Task item
A line containing "Case: one Cu removed, atoms relaxed." appears in the material below. Return exactly every line from the first through that one, and only those.

Data for review
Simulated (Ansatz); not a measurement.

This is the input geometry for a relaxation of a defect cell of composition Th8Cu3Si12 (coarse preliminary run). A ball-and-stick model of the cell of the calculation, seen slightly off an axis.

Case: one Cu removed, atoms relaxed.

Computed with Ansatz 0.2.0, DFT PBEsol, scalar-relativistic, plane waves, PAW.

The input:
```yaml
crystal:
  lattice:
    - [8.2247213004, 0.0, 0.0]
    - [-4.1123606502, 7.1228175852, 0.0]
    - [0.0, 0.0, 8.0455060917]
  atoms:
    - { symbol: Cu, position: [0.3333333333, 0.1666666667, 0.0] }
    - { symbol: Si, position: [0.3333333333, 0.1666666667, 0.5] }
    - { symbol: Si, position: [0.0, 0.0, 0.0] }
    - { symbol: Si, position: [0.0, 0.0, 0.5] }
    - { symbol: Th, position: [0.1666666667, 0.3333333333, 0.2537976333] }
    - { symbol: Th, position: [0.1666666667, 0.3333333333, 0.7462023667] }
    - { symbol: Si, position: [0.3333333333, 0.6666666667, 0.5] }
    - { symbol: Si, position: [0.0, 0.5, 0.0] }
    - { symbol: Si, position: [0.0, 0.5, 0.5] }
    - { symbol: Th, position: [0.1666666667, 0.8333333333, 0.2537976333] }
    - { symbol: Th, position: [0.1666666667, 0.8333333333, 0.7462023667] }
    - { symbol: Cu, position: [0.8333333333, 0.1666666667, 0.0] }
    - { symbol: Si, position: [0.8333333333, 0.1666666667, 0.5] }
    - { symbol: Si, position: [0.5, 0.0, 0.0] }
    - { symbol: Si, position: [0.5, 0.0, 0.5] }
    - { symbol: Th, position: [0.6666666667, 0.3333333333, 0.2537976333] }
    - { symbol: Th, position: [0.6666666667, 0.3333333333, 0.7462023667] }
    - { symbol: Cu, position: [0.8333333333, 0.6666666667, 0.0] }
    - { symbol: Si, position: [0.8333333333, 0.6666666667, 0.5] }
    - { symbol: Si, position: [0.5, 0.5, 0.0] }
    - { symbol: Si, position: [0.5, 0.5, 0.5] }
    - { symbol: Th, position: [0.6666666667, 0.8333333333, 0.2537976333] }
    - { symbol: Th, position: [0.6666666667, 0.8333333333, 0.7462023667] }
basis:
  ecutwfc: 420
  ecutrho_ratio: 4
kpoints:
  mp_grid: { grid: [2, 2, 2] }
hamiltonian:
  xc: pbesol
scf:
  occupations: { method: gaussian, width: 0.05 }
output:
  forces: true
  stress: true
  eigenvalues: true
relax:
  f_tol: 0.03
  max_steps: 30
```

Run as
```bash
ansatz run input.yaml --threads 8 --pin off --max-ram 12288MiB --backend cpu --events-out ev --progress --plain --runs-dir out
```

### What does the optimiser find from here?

Exercise answer
Simulated (Ansatz); not a measurement.

This is the input geometry for a relaxation of a defect cell of composition Th8Cu3Si12 (coarse preliminary run). A ball-and-stick model of the cell of the calculation, seen slightly off an axis.

Case: one Cu removed, atoms relaxed.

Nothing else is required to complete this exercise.